(DATA EXTRACT begins)

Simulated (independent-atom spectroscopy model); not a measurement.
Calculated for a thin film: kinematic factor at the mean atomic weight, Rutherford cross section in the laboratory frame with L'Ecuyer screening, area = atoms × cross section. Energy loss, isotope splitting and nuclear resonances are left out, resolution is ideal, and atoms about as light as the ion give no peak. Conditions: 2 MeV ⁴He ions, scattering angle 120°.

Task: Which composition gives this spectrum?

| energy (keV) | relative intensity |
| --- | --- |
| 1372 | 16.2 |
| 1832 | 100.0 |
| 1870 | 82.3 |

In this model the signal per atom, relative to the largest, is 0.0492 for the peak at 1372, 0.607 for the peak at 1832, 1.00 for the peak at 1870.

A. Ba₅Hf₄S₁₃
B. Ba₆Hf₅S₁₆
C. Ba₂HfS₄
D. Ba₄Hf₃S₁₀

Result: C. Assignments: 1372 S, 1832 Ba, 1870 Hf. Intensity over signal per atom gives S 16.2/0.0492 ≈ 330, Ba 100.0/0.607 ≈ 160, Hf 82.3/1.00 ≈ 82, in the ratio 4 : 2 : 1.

(DATA EXTRACT ends)

*EXERCISE*. Please write out exactly the lines from the start of the data through the line that contains "D. Ba₄Hf₃S₁₀", both ends included, and nothing else.

*TASK RESULT*.
Simulated (independent-atom spectroscopy model); not a measurement.
Calculated for a thin film: kinematic factor at the mean atomic weight, Rutherford cross section in the laboratory frame with L'Ecuyer screening, area = atoms × cross section. Energy loss, isotope splitting and nuclear resonances are left out, resolution is ideal, and atoms about as light as the ion give no peak. Conditions: 2 MeV ⁴He ions, scattering angle 120°.

Task: Which composition gives this spectrum?

| energy (keV) | relative intensity |
| --- | --- |
| 1372 | 16.2 |
| 1832 | 100.0 |
| 1870 | 82.3 |

In this model the signal per atom, relative to the largest, is 0.0492 for the peak at 1372, 0.607 for the peak at 1832, 1.00 for the peak at 1870.

A. Ba₅Hf₄S₁₃
B. Ba₆Hf₅S₁₆
C. Ba₂HfS₄
D. Ba₄Hf₃S₁₀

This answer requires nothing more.